* [Work item]: Retype, word for word, every line from the one holding "- Program: VASP 6.6.1" through the one holding "The largest force" in the entries below, both included, and only those lines.

* [Provided records]:
►

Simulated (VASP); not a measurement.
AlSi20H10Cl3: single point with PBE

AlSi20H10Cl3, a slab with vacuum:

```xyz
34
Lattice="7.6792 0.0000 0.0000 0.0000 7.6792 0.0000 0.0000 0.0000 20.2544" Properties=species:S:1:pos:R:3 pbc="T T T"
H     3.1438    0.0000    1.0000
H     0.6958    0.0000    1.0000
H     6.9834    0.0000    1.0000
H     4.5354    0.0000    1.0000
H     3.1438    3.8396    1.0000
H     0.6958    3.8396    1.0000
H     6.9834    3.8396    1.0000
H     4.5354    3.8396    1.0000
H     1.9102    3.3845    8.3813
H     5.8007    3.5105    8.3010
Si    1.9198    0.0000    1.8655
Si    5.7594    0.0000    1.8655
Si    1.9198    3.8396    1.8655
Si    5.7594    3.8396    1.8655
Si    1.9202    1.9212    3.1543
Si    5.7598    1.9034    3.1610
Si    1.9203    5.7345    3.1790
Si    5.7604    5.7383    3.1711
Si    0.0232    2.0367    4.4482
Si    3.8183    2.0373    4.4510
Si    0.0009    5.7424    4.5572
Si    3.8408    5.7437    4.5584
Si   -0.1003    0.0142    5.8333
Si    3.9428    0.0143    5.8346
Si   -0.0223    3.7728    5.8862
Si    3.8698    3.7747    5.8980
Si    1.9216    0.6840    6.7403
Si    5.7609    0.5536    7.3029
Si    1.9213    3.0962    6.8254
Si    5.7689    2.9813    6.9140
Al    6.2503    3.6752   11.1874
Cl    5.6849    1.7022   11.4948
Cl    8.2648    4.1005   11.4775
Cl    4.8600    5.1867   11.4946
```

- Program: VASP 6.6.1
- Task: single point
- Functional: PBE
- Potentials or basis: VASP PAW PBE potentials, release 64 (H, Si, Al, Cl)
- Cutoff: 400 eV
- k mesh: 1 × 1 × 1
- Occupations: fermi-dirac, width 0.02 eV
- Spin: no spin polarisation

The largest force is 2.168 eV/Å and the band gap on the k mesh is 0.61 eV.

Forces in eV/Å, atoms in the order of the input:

◄

* [Your solution]:
- Program: VASP 6.6.1
- Task: single point
- Functional: PBE
- Potentials or basis: VASP PAW PBE potentials, release 64 (H, Si, Al, Cl)
- Cutoff: 400 eV
- k mesh: 1 × 1 × 1
- Occupations: fermi-dirac, width 0.02 eV
- Spin: no spin polarisation

The largest force is 2.168 eV/Å and the band gap on the k mesh is 0.61 eV.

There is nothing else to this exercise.